[Work task]
What is needed here is an exact copy of every record below.

[Provided records]

◆ ◆ ◆ ◆

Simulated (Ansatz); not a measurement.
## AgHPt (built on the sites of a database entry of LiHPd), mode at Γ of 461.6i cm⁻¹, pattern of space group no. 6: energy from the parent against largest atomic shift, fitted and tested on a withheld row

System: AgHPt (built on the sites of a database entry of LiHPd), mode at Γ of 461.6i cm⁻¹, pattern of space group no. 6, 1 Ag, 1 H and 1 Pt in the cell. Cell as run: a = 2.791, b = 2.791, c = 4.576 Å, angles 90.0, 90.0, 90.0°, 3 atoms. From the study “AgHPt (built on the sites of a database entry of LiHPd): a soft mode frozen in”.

◆ ◆ ◆ ◆

[Answer box]
Simulated (Ansatz); not a measurement.
## AgHPt (built on the sites of a database entry of LiHPd), mode at Γ of 461.6i cm⁻¹, pattern of space group no. 6: energy from the parent against largest atomic shift, fitted and tested on a withheld row

System: AgHPt (built on the sites of a database entry of LiHPd), mode at Γ of 461.6i cm⁻¹, pattern of space group no. 6, 1 Ag, 1 H and 1 Pt in the cell. Cell as run: a = 2.791, b = 2.791, c = 4.576 Å, angles 90.0, 90.0, 90.0°, 3 atoms. From the study “AgHPt (built on the sites of a database entry of LiHPd): a soft mode frozen in”.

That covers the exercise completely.